**WORK REQUEST:** Reproduce all of the data that follows, character for character.

= = = = = = =

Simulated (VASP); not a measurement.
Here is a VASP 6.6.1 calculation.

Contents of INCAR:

= = = = = = =

**RESPONSE BOX:**
Simulated (VASP); not a measurement.
Here is a VASP 6.6.1 calculation.

Contents of INCAR:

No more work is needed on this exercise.